>>>>

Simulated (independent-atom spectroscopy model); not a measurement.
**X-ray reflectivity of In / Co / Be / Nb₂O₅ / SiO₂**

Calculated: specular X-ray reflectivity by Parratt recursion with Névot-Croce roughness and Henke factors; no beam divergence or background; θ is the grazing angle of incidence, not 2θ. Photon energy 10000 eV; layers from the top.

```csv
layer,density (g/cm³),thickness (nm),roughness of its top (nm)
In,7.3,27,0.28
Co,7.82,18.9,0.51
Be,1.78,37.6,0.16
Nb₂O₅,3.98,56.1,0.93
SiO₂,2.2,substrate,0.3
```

<<<<

Work order: Taking the listing above, write all of it out exactly.

Expected answer:
Simulated (independent-atom spectroscopy model); not a measurement.
**X-ray reflectivity of In / Co / Be / Nb₂O₅ / SiO₂**

Calculated: specular X-ray reflectivity by Parratt recursion with Névot-Croce roughness and Henke factors; no beam divergence or background; θ is the grazing angle of incidence, not 2θ. Photon energy 10000 eV; layers from the top.

```csv
layer,density (g/cm³),thickness (nm),roughness of its top (nm)
In,7.3,27,0.28
Co,7.82,18.9,0.51
Be,1.78,37.6,0.16
Nb₂O₅,3.98,56.1,0.93
SiO₂,2.2,substrate,0.3
```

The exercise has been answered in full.